§ **ASSIGNED TASK**
Extract, unchanged, every line from the top of the material below through the line with "Problem. Fit the", and no more.

§ **SUPPLIED MATERIAL**

------------------------------------

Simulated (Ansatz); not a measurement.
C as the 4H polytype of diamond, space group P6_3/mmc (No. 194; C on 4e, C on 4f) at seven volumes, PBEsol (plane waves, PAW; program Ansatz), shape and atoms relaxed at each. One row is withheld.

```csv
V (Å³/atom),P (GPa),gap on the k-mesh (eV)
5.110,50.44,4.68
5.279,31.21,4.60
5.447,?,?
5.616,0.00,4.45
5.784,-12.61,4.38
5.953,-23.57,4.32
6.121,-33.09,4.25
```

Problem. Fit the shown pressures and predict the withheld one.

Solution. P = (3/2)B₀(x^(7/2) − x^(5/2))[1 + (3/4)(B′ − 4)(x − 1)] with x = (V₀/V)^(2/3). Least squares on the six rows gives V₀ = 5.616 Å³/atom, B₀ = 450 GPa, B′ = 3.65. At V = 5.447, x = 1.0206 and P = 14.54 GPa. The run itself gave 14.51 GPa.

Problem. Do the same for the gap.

------------------------------------

§ **TASK RESPONSE**
Simulated (Ansatz); not a measurement.
C as the 4H polytype of diamond, space group P6_3/mmc (No. 194; C on 4e, C on 4f) at seven volumes, PBEsol (plane waves, PAW; program Ansatz), shape and atoms relaxed at each. One row is withheld.

```csv
V (Å³/atom),P (GPa),gap on the k-mesh (eV)
5.110,50.44,4.68
5.279,31.21,4.60
5.447,?,?
5.616,0.00,4.45
5.784,-12.61,4.38
5.953,-23.57,4.32
6.121,-33.09,4.25
```

Problem. Fit the shown pressures and predict the withheld one.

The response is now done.